■ DATA EXCERPTS
□ □ □ □ □
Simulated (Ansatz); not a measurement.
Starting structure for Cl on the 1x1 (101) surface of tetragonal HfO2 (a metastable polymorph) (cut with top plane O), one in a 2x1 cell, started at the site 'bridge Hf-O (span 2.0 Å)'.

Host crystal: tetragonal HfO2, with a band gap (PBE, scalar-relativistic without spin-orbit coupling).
□ □ □ □ □

■ WORK ITEM
Please output the entries above, every line exactly as it reads.

■ RESULT
Simulated (Ansatz); not a measurement.
Starting structure for Cl on the 1x1 (101) surface of tetragonal HfO2 (a metastable polymorph) (cut with top plane O), one in a 2x1 cell, started at the site 'bridge Hf-O (span 2.0 Å)'.

Host crystal: tetragonal HfO2, with a band gap (PBE, scalar-relativistic without spin-orbit coupling).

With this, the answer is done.